──────── GIVEN DATA ────────

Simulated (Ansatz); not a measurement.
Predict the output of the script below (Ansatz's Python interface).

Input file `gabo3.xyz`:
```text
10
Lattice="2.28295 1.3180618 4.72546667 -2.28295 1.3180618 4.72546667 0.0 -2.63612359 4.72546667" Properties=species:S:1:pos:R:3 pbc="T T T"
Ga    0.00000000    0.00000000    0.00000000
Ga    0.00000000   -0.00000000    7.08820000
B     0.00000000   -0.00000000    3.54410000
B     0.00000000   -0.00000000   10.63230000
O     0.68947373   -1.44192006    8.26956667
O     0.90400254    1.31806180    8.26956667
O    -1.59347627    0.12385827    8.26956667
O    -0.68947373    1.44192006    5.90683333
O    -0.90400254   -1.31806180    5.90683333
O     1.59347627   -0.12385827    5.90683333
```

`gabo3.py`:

────────

=== ACTION ITEM ===
When you reach the end of the records, set them all down again exactly.

=== WRITTEN ANSWER ===
Simulated (Ansatz); not a measurement.
Predict the output of the script below (Ansatz's Python interface).

Input file `gabo3.xyz`:
```text
10
Lattice="2.28295 1.3180618 4.72546667 -2.28295 1.3180618 4.72546667 0.0 -2.63612359 4.72546667" Properties=species:S:1:pos:R:3 pbc="T T T"
Ga    0.00000000    0.00000000    0.00000000
Ga    0.00000000   -0.00000000    7.08820000
B     0.00000000   -0.00000000    3.54410000
B     0.00000000   -0.00000000   10.63230000
O     0.68947373   -1.44192006    8.26956667
O     0.90400254    1.31806180    8.26956667
O    -1.59347627    0.12385827    8.26956667
O    -0.68947373    1.44192006    5.90683333
O    -0.90400254   -1.31806180    5.90683333
O     1.59347627   -0.12385827    5.90683333
```

`gabo3.py`:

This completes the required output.